Extracted material:
------------
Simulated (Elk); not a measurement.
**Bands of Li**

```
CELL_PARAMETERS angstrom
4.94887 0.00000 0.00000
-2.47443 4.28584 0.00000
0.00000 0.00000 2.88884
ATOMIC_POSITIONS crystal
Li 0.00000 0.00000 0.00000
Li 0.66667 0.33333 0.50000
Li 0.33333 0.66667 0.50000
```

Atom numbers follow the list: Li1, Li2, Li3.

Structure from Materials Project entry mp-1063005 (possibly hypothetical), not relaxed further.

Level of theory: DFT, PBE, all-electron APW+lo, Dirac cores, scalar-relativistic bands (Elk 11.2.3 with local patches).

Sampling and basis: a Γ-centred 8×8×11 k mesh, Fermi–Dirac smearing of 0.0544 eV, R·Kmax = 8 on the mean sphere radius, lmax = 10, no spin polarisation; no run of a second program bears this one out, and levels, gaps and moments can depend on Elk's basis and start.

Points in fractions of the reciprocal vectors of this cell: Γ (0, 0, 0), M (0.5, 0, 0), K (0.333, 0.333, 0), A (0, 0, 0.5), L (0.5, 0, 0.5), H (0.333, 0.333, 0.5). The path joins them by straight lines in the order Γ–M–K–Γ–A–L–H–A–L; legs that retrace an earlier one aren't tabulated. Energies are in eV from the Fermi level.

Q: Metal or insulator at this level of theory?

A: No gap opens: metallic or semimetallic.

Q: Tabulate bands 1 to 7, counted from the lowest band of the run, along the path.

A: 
------------

Work item: Print every entry exactly as it appears.

Result:
Simulated (Elk); not a measurement.
**Bands of Li**

```
CELL_PARAMETERS angstrom
4.94887 0.00000 0.00000
-2.47443 4.28584 0.00000
0.00000 0.00000 2.88884
ATOMIC_POSITIONS crystal
Li 0.00000 0.00000 0.00000
Li 0.66667 0.33333 0.50000
Li 0.33333 0.66667 0.50000
```

Atom numbers follow the list: Li1, Li2, Li3.

Structure from Materials Project entry mp-1063005 (possibly hypothetical), not relaxed further.

Level of theory: DFT, PBE, all-electron APW+lo, Dirac cores, scalar-relativistic bands (Elk 11.2.3 with local patches).

Sampling and basis: a Γ-centred 8×8×11 k mesh, Fermi–Dirac smearing of 0.0544 eV, R·Kmax = 8 on the mean sphere radius, lmax = 10, no spin polarisation; no run of a second program bears this one out, and levels, gaps and moments can depend on Elk's basis and start.

Points in fractions of the reciprocal vectors of this cell: Γ (0, 0, 0), M (0.5, 0, 0), K (0.333, 0.333, 0), A (0, 0, 0.5), L (0.5, 0, 0.5), H (0.333, 0.333, 0.5). The path joins them by straight lines in the order Γ–M–K–Γ–A–L–H–A–L; legs that retrace an earlier one aren't tabulated. Energies are in eV from the Fermi level.

Q: Metal or insulator at this level of theory?

A: No gap opens: metallic or semimetallic.

Q: Tabulate bands 1 to 7, counted from the lowest band of the run, along the path.

A: 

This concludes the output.